Start of Stored data

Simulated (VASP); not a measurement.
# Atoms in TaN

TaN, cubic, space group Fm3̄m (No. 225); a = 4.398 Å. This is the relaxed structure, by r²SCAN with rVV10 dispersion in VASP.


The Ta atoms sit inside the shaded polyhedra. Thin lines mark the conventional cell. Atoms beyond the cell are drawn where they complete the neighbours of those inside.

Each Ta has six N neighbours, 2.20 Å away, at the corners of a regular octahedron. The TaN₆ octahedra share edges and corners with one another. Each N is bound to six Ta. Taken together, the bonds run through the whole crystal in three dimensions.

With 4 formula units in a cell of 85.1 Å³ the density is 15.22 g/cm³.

End of Stored data

▶ Activity
Your task is to retype the entries verbatim, starting with the line that holds "TaN, cubic, space" and stopping after the line that holds "Each Ta has".

▶ Reply
TaN, cubic, space group Fm3̄m (No. 225); a = 4.398 Å. This is the relaxed structure, by r²SCAN with rVV10 dispersion in VASP.


The Ta atoms sit inside the shaded polyhedra. Thin lines mark the conventional cell. Atoms beyond the cell are drawn where they complete the neighbours of those inside.

Each Ta has six N neighbours, 2.20 Å away, at the corners of a regular octahedron. The TaN₆ octahedra share edges and corners with one another. Each N is bound to six Ta. Taken together, the bonds run through the whole crystal in three dimensions.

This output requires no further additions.